▶ [RECORD EXTRACTS]:
*** Begin section ***

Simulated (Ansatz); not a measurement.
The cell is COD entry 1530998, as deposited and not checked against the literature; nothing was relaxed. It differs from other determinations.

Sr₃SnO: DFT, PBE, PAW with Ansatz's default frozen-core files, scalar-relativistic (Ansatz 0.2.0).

*** End section ***

▶ [TASK ITEM]:
The records above should be printed in full, exactly as they appear.

▶ [WRITTEN RESPONSE]:
Simulated (Ansatz); not a measurement.
The cell is COD entry 1530998, as deposited and not checked against the literature; nothing was relaxed. It differs from other determinations.

Sr₃SnO: DFT, PBE, PAW with Ansatz's default frozen-core files, scalar-relativistic (Ansatz 0.2.0).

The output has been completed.